Start of Block
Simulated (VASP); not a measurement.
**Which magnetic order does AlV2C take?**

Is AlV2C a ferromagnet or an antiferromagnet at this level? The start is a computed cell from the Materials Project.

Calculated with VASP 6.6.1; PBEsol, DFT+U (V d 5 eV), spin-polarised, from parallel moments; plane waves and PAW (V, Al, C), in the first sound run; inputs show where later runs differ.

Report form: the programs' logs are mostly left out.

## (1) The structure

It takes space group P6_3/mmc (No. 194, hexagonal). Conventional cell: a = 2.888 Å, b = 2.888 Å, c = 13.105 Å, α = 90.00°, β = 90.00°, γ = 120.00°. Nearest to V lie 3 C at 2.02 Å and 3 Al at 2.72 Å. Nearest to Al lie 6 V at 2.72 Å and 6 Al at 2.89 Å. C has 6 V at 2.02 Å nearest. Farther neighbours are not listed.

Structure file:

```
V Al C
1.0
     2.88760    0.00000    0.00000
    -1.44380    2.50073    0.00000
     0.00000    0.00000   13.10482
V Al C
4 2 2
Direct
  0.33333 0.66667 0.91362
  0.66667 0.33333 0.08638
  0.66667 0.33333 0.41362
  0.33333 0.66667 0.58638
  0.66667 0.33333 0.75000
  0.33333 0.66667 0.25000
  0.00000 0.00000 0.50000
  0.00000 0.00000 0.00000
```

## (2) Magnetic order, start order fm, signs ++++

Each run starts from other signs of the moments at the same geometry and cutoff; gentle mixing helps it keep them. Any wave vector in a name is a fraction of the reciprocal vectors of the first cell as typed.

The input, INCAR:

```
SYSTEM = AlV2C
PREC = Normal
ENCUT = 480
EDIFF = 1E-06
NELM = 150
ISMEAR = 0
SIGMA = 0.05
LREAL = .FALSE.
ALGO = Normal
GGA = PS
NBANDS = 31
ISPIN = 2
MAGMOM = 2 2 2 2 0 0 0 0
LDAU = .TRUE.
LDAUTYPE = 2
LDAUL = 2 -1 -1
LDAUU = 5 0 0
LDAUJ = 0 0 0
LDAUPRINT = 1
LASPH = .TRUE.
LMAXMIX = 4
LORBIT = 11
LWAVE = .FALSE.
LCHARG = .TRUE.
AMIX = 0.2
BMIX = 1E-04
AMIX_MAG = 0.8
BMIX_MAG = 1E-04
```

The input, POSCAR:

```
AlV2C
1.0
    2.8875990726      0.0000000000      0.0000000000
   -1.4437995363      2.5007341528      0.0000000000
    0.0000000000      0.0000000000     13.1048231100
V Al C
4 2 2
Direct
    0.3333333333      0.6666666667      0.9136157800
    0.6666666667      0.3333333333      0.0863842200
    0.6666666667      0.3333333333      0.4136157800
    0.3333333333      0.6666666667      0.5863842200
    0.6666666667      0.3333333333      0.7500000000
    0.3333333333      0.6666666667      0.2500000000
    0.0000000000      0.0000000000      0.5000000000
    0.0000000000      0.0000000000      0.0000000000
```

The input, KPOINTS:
End of Block

TASK ITEM. After locating the line that contains "Is AlV2C a ferromagnet", please copy exactly every line from the start of the records through it, and nothing else.

RESULT.
Simulated (VASP); not a measurement.
**Which magnetic order does AlV2C take?**

Is AlV2C a ferromagnet or an antiferromagnet at this level? The start is a computed cell from the Materials Project.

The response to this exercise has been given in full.